[Opening Given records section]
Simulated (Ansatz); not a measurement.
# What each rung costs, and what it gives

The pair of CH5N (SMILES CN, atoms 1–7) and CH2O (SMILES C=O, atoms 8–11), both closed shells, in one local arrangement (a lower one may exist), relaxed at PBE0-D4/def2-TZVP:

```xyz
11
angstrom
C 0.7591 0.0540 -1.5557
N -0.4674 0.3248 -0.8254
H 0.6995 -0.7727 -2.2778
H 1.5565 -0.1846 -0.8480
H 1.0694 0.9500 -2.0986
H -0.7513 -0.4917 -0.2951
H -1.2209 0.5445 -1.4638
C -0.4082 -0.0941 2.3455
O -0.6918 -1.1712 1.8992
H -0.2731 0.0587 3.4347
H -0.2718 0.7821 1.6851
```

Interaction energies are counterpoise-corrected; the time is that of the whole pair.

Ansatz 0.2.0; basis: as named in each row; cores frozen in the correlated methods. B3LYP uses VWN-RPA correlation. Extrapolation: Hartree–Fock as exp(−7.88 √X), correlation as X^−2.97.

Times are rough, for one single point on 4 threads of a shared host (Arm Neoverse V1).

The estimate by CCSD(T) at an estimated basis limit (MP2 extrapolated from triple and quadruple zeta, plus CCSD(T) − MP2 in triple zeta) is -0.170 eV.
[Closing Given records section]

## Work request
Every record here must be output exactly, word for word.

## Task answer
Simulated (Ansatz); not a measurement.
# What each rung costs, and what it gives

The pair of CH5N (SMILES CN, atoms 1–7) and CH2O (SMILES C=O, atoms 8–11), both closed shells, in one local arrangement (a lower one may exist), relaxed at PBE0-D4/def2-TZVP:

```xyz
11
angstrom
C 0.7591 0.0540 -1.5557
N -0.4674 0.3248 -0.8254
H 0.6995 -0.7727 -2.2778
H 1.5565 -0.1846 -0.8480
H 1.0694 0.9500 -2.0986
H -0.7513 -0.4917 -0.2951
H -1.2209 0.5445 -1.4638
C -0.4082 -0.0941 2.3455
O -0.6918 -1.1712 1.8992
H -0.2731 0.0587 3.4347
H -0.2718 0.7821 1.6851
```

Interaction energies are counterpoise-corrected; the time is that of the whole pair.

Ansatz 0.2.0; basis: as named in each row; cores frozen in the correlated methods. B3LYP uses VWN-RPA correlation. Extrapolation: Hartree–Fock as exp(−7.88 √X), correlation as X^−2.97.

Times are rough, for one single point on 4 threads of a shared host (Arm Neoverse V1).

The estimate by CCSD(T) at an estimated basis limit (MP2 extrapolated from triple and quadruple zeta, plus CCSD(T) − MP2 in triple zeta) is -0.170 eV.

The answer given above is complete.